*WORK ITEM*: Each entry must be duplicated precisely, with nothing left out.

*INFORMATION GIVEN*:
_ _ _ _

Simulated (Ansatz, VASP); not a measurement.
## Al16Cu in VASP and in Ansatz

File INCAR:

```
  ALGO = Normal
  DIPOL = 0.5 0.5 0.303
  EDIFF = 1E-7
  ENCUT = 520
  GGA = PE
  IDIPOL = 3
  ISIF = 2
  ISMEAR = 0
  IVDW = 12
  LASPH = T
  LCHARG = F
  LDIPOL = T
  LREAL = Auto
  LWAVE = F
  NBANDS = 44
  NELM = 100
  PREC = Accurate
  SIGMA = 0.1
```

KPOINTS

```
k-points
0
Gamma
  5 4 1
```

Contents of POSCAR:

_ _ _ _

*TASK SOLUTION*:
Simulated (Ansatz, VASP); not a measurement.
## Al16Cu in VASP and in Ansatz

File INCAR:

```
  ALGO = Normal
  DIPOL = 0.5 0.5 0.303
  EDIFF = 1E-7
  ENCUT = 520
  GGA = PE
  IDIPOL = 3
  ISIF = 2
  ISMEAR = 0
  IVDW = 12
  LASPH = T
  LCHARG = F
  LDIPOL = T
  LREAL = Auto
  LWAVE = F
  NBANDS = 44
  NELM = 100
  PREC = Accurate
  SIGMA = 0.1
```

KPOINTS

```
k-points
0
Gamma
  5 4 1
```

Contents of POSCAR:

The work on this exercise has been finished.